* [ASSIGNMENT]: Word for word, restate every record.

* [EXTRACTED ENTRIES]:
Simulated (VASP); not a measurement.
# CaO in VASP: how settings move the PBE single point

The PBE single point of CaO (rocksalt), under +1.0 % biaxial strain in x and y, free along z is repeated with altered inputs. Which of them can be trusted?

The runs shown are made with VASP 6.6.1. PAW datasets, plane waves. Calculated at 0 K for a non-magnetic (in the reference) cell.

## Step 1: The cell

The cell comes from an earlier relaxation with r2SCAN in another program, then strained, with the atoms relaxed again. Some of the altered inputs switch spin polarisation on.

* [RESPONSE]:
Simulated (VASP); not a measurement.
# CaO in VASP: how settings move the PBE single point

The PBE single point of CaO (rocksalt), under +1.0 % biaxial strain in x and y, free along z is repeated with altered inputs. Which of them can be trusted?

The runs shown are made with VASP 6.6.1. PAW datasets, plane waves. Calculated at 0 K for a non-magnetic (in the reference) cell.

## Step 1: The cell

The cell comes from an earlier relaxation with r2SCAN in another program, then strained, with the atoms relaxed again. Some of the altered inputs switch spin polarisation on.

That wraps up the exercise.